▶ **RECORDED INFORMATION**:
○ ○ ○ ○

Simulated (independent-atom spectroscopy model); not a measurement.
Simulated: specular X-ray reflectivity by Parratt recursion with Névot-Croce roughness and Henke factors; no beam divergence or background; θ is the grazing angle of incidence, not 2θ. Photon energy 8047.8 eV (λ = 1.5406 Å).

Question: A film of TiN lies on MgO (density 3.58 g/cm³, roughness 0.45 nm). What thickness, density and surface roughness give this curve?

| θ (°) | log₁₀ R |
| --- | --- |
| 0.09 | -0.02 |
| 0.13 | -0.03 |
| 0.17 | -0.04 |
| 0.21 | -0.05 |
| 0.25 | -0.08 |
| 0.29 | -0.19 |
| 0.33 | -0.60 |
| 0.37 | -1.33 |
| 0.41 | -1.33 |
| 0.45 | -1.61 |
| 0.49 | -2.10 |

○ ○ ○ ○

▶ **ASSIGNMENT**: Each record is to be reproduced exactly as it appears.

▶ **REPLY**:
Simulated (independent-atom spectroscopy model); not a measurement.
Simulated: specular X-ray reflectivity by Parratt recursion with Névot-Croce roughness and Henke factors; no beam divergence or background; θ is the grazing angle of incidence, not 2θ. Photon energy 8047.8 eV (λ = 1.5406 Å).

Question: A film of TiN lies on MgO (density 3.58 g/cm³, roughness 0.45 nm). What thickness, density and surface roughness give this curve?

| θ (°) | log₁₀ R |
| --- | --- |
| 0.09 | -0.02 |
| 0.13 | -0.03 |
| 0.17 | -0.04 |
| 0.21 | -0.05 |
| 0.25 | -0.08 |
| 0.29 | -0.19 |
| 0.33 | -0.60 |
| 0.37 | -1.33 |
| 0.41 | -1.33 |
| 0.45 | -1.61 |
| 0.49 | -2.10 |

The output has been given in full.